Provided material:
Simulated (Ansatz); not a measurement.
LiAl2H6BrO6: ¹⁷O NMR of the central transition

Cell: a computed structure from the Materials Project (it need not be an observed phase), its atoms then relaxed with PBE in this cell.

Task item: With every line intact, print the records above again.

Exercise output:
Simulated (Ansatz); not a measurement.
LiAl2H6BrO6: ¹⁷O NMR of the central transition

Cell: a computed structure from the Materials Project (it need not be an observed phase), its atoms then relaxed with PBE in this cell.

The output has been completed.